+===+
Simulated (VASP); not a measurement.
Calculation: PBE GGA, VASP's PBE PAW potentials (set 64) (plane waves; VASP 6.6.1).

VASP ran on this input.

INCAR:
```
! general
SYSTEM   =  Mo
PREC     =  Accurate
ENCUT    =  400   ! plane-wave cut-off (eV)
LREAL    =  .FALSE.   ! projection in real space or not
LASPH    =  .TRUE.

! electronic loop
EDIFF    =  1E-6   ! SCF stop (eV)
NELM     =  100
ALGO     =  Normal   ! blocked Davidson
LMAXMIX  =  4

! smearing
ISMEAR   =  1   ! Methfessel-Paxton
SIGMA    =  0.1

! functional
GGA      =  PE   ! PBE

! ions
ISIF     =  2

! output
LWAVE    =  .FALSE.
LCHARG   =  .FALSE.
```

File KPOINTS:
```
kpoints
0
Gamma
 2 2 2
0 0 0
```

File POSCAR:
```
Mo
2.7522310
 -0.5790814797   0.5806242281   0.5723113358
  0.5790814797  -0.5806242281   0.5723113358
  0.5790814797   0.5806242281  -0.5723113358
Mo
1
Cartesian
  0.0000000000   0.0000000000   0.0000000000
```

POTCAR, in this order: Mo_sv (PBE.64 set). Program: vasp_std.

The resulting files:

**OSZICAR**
+===+

Go through the data above from its first line and copy each line exactly, stopping once the line with "POTCAR, in this" has been copied.

- TASK RESULT -
Simulated (VASP); not a measurement.
Calculation: PBE GGA, VASP's PBE PAW potentials (set 64) (plane waves; VASP 6.6.1).

VASP ran on this input.

INCAR:
```
! general
SYSTEM   =  Mo
PREC     =  Accurate
ENCUT    =  400   ! plane-wave cut-off (eV)
LREAL    =  .FALSE.   ! projection in real space or not
LASPH    =  .TRUE.

! electronic loop
EDIFF    =  1E-6   ! SCF stop (eV)
NELM     =  100
ALGO     =  Normal   ! blocked Davidson
LMAXMIX  =  4

! smearing
ISMEAR   =  1   ! Methfessel-Paxton
SIGMA    =  0.1

! functional
GGA      =  PE   ! PBE

! ions
ISIF     =  2

! output
LWAVE    =  .FALSE.
LCHARG   =  .FALSE.
```

File KPOINTS:
```
kpoints
0
Gamma
 2 2 2
0 0 0
```

File POSCAR:
```
Mo
2.7522310
 -0.5790814797   0.5806242281   0.5723113358
  0.5790814797  -0.5806242281   0.5723113358
  0.5790814797   0.5806242281  -0.5723113358
Mo
1
Cartesian
  0.0000000000   0.0000000000   0.0000000000
```

POTCAR, in this order: Mo_sv (PBE.64 set). Program: vasp_std.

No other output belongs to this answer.